**** GIVEN INFORMATION ****

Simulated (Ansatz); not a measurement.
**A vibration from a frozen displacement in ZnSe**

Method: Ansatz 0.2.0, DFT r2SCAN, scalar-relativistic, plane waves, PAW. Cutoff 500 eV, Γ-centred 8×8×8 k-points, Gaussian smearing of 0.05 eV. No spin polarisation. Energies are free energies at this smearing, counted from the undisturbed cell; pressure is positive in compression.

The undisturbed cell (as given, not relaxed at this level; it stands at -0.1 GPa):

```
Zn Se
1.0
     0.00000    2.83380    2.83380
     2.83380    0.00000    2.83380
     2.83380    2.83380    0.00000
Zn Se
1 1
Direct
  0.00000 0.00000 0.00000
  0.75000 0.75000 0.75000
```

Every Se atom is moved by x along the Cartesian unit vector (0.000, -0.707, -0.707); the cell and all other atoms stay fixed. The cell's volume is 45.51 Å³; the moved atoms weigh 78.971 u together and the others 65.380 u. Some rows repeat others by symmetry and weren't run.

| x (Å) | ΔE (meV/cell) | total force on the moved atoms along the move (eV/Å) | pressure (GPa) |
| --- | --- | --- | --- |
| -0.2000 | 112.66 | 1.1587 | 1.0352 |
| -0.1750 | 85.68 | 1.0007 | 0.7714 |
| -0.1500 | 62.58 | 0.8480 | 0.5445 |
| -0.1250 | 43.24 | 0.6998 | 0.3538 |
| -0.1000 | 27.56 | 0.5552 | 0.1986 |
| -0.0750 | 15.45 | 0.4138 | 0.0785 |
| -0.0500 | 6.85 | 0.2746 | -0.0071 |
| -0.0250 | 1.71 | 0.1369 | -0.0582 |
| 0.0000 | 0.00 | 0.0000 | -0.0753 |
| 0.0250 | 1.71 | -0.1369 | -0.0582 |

****

# ACTIVITY
Repeat the lines above with every word intact.

# EXERCISE ANSWER
Simulated (Ansatz); not a measurement.
**A vibration from a frozen displacement in ZnSe**

Method: Ansatz 0.2.0, DFT r2SCAN, scalar-relativistic, plane waves, PAW. Cutoff 500 eV, Γ-centred 8×8×8 k-points, Gaussian smearing of 0.05 eV. No spin polarisation. Energies are free energies at this smearing, counted from the undisturbed cell; pressure is positive in compression.

The undisturbed cell (as given, not relaxed at this level; it stands at -0.1 GPa):

```
Zn Se
1.0
     0.00000    2.83380    2.83380
     2.83380    0.00000    2.83380
     2.83380    2.83380    0.00000
Zn Se
1 1
Direct
  0.00000 0.00000 0.00000
  0.75000 0.75000 0.75000
```

Every Se atom is moved by x along the Cartesian unit vector (0.000, -0.707, -0.707); the cell and all other atoms stay fixed. The cell's volume is 45.51 Å³; the moved atoms weigh 78.971 u together and the others 65.380 u. Some rows repeat others by symmetry and weren't run.

| x (Å) | ΔE (meV/cell) | total force on the moved atoms along the move (eV/Å) | pressure (GPa) |
| --- | --- | --- | --- |
| -0.2000 | 112.66 | 1.1587 | 1.0352 |
| -0.1750 | 85.68 | 1.0007 | 0.7714 |
| -0.1500 | 62.58 | 0.8480 | 0.5445 |
| -0.1250 | 43.24 | 0.6998 | 0.3538 |
| -0.1000 | 27.56 | 0.5552 | 0.1986 |
| -0.0750 | 15.45 | 0.4138 | 0.0785 |
| -0.0500 | 6.85 | 0.2746 | -0.0071 |
| -0.0250 | 1.71 | 0.1369 | -0.0582 |
| 0.0000 | 0.00 | 0.0000 | -0.0753 |
| 0.0250 | 1.71 | -0.1369 | -0.0582 |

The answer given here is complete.